* Requirement: Below is a set of records; print all of them exactly as written.

================================

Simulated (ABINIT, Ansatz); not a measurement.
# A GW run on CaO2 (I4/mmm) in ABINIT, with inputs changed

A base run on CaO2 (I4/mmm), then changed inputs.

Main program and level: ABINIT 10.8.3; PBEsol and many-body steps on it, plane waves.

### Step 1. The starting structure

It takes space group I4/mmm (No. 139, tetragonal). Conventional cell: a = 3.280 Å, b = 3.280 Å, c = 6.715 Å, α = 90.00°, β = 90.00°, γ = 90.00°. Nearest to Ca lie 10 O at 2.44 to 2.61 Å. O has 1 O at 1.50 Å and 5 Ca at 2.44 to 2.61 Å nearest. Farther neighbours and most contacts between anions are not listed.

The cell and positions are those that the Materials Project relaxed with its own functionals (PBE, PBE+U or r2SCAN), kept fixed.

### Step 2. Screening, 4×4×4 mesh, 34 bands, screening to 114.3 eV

================================

* Problem solution:
Simulated (ABINIT, Ansatz); not a measurement.
# A GW run on CaO2 (I4/mmm) in ABINIT, with inputs changed

A base run on CaO2 (I4/mmm), then changed inputs.

Main program and level: ABINIT 10.8.3; PBEsol and many-body steps on it, plane waves.

### Step 1. The starting structure

It takes space group I4/mmm (No. 139, tetragonal). Conventional cell: a = 3.280 Å, b = 3.280 Å, c = 6.715 Å, α = 90.00°, β = 90.00°, γ = 90.00°. Nearest to Ca lie 10 O at 2.44 to 2.61 Å. O has 1 O at 1.50 Å and 5 Ca at 2.44 to 2.61 Å nearest. Farther neighbours and most contacts between anions are not listed.

The cell and positions are those that the Materials Project relaxed with its own functionals (PBE, PBE+U or r2SCAN), kept fixed.

### Step 2. Screening, 4×4×4 mesh, 34 bands, screening to 114.3 eV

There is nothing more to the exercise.